<<<<

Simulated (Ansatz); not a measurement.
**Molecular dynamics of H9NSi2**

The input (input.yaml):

>>>>

### REQUIREMENT
Copy out the full listing so that each line matches exactly.

### SOLUTION
Simulated (Ansatz); not a measurement.
**Molecular dynamics of H9NSi2**

The input (input.yaml):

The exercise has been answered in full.